> _Activity_
Write out all of the entries exactly, please.

■ ■ ■

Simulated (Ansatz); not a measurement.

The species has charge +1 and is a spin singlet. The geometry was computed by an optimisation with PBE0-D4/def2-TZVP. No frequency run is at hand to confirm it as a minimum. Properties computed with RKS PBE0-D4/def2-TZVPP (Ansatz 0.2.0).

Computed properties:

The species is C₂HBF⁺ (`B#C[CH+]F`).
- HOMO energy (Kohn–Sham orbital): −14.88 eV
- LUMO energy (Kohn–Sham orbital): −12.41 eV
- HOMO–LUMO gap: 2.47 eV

■ ■ ■

> _Worked solution_
Simulated (Ansatz); not a measurement.

The species has charge +1 and is a spin singlet. The geometry was computed by an optimisation with PBE0-D4/def2-TZVP. No frequency run is at hand to confirm it as a minimum. Properties computed with RKS PBE0-D4/def2-TZVPP (Ansatz 0.2.0).

Computed properties:

The species is C₂HBF⁺ (`B#C[CH+]F`).
- HOMO energy (Kohn–Sham orbital): −14.88 eV
- LUMO energy (Kohn–Sham orbital): −12.41 eV
- HOMO–LUMO gap: 2.47 eV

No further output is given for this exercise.